[[ Information shown open ]]

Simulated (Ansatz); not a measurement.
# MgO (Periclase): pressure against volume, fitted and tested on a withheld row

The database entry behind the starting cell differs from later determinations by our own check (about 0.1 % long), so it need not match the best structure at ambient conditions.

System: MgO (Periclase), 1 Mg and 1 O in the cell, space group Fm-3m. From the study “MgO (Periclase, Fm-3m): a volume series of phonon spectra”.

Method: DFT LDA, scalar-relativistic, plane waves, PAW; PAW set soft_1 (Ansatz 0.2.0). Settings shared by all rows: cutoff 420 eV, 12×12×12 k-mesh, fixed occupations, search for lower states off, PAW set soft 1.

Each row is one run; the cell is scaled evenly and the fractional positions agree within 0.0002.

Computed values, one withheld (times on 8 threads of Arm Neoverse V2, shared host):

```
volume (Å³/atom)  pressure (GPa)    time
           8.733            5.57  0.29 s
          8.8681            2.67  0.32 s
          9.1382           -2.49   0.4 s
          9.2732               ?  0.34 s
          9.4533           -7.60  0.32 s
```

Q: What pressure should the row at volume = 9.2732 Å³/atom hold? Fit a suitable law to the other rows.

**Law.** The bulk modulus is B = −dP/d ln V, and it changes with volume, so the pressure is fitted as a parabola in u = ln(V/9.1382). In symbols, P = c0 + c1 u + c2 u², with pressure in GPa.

[[ Information shown closed ]]

Work item:
Without any change, write the listing out again.

Task response:
Simulated (Ansatz); not a measurement.
# MgO (Periclase): pressure against volume, fitted and tested on a withheld row

The database entry behind the starting cell differs from later determinations by our own check (about 0.1 % long), so it need not match the best structure at ambient conditions.

System: MgO (Periclase), 1 Mg and 1 O in the cell, space group Fm-3m. From the study “MgO (Periclase, Fm-3m): a volume series of phonon spectra”.

Method: DFT LDA, scalar-relativistic, plane waves, PAW; PAW set soft_1 (Ansatz 0.2.0). Settings shared by all rows: cutoff 420 eV, 12×12×12 k-mesh, fixed occupations, search for lower states off, PAW set soft 1.

Each row is one run; the cell is scaled evenly and the fractional positions agree within 0.0002.

Computed values, one withheld (times on 8 threads of Arm Neoverse V2, shared host):

```
volume (Å³/atom)  pressure (GPa)    time
           8.733            5.57  0.29 s
          8.8681            2.67  0.32 s
          9.1382           -2.49   0.4 s
          9.2732               ?  0.34 s
          9.4533           -7.60  0.32 s
```

Q: What pressure should the row at volume = 9.2732 Å³/atom hold? Fit a suitable law to the other rows.

**Law.** The bulk modulus is B = −dP/d ln V, and it changes with volume, so the pressure is fitted as a parabola in u = ln(V/9.1382). In symbols, P = c0 + c1 u + c2 u², with pressure in GPa.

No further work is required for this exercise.